= Brief =
The entries must be restated exactly as written.

= Excerpted data =
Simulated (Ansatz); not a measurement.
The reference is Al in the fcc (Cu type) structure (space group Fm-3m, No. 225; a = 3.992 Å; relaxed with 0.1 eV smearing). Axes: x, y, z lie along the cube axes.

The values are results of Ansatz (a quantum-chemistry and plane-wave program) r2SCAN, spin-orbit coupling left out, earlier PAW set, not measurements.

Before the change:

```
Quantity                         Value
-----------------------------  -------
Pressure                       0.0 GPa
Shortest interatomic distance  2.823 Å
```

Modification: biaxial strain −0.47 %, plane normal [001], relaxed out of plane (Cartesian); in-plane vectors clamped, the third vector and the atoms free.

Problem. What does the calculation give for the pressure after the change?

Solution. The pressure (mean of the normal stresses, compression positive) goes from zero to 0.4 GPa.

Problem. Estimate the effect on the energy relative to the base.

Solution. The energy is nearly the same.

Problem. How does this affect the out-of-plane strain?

= Task response =
Simulated (Ansatz); not a measurement.
The reference is Al in the fcc (Cu type) structure (space group Fm-3m, No. 225; a = 3.992 Å; relaxed with 0.1 eV smearing). Axes: x, y, z lie along the cube axes.

The values are results of Ansatz (a quantum-chemistry and plane-wave program) r2SCAN, spin-orbit coupling left out, earlier PAW set, not measurements.

Before the change:

```
Quantity                         Value
-----------------------------  -------
Pressure                       0.0 GPa
Shortest interatomic distance  2.823 Å
```

Modification: biaxial strain −0.47 %, plane normal [001], relaxed out of plane (Cartesian); in-plane vectors clamped, the third vector and the atoms free.

Problem. What does the calculation give for the pressure after the change?

Solution. The pressure (mean of the normal stresses, compression positive) goes from zero to 0.4 GPa.

Problem. Estimate the effect on the energy relative to the base.

Solution. The energy is nearly the same.

Problem. How does this affect the out-of-plane strain?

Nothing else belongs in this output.